◆ Work item:
Every single record below is to be reproduced exactly.

◆ Data provided:
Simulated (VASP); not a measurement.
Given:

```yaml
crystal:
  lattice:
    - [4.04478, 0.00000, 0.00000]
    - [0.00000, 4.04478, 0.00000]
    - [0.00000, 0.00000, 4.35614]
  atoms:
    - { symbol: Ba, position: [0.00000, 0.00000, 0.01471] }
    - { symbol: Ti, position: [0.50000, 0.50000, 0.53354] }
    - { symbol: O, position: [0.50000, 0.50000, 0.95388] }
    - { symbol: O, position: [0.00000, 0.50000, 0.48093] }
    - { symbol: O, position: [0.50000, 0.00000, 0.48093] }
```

◆ Exercise answer:
Simulated (VASP); not a measurement.
Given:

```yaml
crystal:
  lattice:
    - [4.04478, 0.00000, 0.00000]
    - [0.00000, 4.04478, 0.00000]
    - [0.00000, 0.00000, 4.35614]
  atoms:
    - { symbol: Ba, position: [0.00000, 0.00000, 0.01471] }
    - { symbol: Ti, position: [0.50000, 0.50000, 0.53354] }
    - { symbol: O, position: [0.50000, 0.50000, 0.95388] }
    - { symbol: O, position: [0.00000, 0.50000, 0.48093] }
    - { symbol: O, position: [0.50000, 0.00000, 0.48093] }
```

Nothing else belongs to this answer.